◆ Required action
The line that contains "Space group Pnma." marks the end: retype the data below exactly from its first line through that line.

◆ Input data
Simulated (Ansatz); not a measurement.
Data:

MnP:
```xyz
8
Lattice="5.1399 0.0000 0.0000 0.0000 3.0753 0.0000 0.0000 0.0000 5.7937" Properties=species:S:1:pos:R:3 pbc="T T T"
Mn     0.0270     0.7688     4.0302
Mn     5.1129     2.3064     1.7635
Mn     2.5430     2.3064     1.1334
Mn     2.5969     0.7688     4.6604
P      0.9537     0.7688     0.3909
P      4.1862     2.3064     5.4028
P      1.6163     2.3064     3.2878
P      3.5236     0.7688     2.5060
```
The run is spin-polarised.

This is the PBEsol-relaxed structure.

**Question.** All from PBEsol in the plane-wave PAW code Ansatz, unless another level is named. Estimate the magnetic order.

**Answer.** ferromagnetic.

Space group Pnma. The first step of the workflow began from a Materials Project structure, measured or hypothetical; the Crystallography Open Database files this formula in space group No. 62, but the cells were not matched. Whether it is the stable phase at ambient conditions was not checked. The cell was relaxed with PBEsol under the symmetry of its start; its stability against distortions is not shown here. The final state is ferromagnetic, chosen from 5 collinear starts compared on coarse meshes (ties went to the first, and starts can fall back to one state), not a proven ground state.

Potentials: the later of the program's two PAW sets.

◆ Response box
Simulated (Ansatz); not a measurement.
Data:

MnP:
```xyz
8
Lattice="5.1399 0.0000 0.0000 0.0000 3.0753 0.0000 0.0000 0.0000 5.7937" Properties=species:S:1:pos:R:3 pbc="T T T"
Mn     0.0270     0.7688     4.0302
Mn     5.1129     2.3064     1.7635
Mn     2.5430     2.3064     1.1334
Mn     2.5969     0.7688     4.6604
P      0.9537     0.7688     0.3909
P      4.1862     2.3064     5.4028
P      1.6163     2.3064     3.2878
P      3.5236     0.7688     2.5060
```
The run is spin-polarised.

This is the PBEsol-relaxed structure.

**Question.** All from PBEsol in the plane-wave PAW code Ansatz, unless another level is named. Estimate the magnetic order.

**Answer.** ferromagnetic.

Space group Pnma. The first step of the workflow began from a Materials Project structure, measured or hypothetical; the Crystallography Open Database files this formula in space group No. 62, but the cells were not matched. Whether it is the stable phase at ambient conditions was not checked. The cell was relaxed with PBEsol under the symmetry of its start; its stability against distortions is not shown here. The final state is ferromagnetic, chosen from 5 collinear starts compared on coarse meshes (ties went to the first, and starts can fall back to one state), not a proven ground state.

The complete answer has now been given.